### WORK REQUEST
The complete listing should be copied out exactly.

### MATERIAL PROVIDED
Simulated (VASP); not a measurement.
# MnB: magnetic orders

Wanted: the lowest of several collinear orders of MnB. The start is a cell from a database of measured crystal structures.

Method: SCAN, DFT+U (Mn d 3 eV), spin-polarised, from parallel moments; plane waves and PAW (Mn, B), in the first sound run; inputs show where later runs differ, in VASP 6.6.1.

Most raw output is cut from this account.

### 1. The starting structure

### WRITTEN SOLUTION
Simulated (VASP); not a measurement.
# MnB: magnetic orders

Wanted: the lowest of several collinear orders of MnB. The start is a cell from a database of measured crystal structures.

Method: SCAN, DFT+U (Mn d 3 eV), spin-polarised, from parallel moments; plane waves and PAW (Mn, B), in the first sound run; inputs show where later runs differ, in VASP 6.6.1.

Most raw output is cut from this account.

### 1. The starting structure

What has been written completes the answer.